═══ INFORMATION PROVIDED ═══
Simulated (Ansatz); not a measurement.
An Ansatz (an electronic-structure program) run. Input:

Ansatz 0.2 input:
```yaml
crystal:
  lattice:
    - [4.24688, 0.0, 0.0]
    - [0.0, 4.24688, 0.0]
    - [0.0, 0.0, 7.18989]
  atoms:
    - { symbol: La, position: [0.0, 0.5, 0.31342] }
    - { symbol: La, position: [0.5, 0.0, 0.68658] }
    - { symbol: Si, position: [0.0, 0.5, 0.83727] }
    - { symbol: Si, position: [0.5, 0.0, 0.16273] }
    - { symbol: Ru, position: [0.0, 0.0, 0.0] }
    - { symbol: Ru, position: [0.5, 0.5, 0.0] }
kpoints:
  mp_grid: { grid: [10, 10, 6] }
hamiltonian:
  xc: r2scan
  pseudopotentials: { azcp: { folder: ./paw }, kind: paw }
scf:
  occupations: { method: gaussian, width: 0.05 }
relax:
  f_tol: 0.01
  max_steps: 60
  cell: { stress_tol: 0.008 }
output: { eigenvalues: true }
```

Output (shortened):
═══

(TASK ITEM): Copy task. Give back the whole listing exactly as written.

(RESPONSE BOX):
Simulated (Ansatz); not a measurement.
An Ansatz (an electronic-structure program) run. Input:

Ansatz 0.2 input:
```yaml
crystal:
  lattice:
    - [4.24688, 0.0, 0.0]
    - [0.0, 4.24688, 0.0]
    - [0.0, 0.0, 7.18989]
  atoms:
    - { symbol: La, position: [0.0, 0.5, 0.31342] }
    - { symbol: La, position: [0.5, 0.0, 0.68658] }
    - { symbol: Si, position: [0.0, 0.5, 0.83727] }
    - { symbol: Si, position: [0.5, 0.0, 0.16273] }
    - { symbol: Ru, position: [0.0, 0.0, 0.0] }
    - { symbol: Ru, position: [0.5, 0.5, 0.0] }
kpoints:
  mp_grid: { grid: [10, 10, 6] }
hamiltonian:
  xc: r2scan
  pseudopotentials: { azcp: { folder: ./paw }, kind: paw }
scf:
  occupations: { method: gaussian, width: 0.05 }
relax:
  f_tol: 0.01
  max_steps: 60
  cell: { stress_tol: 0.008 }
output: { eigenvalues: true }
```

Output (shortened):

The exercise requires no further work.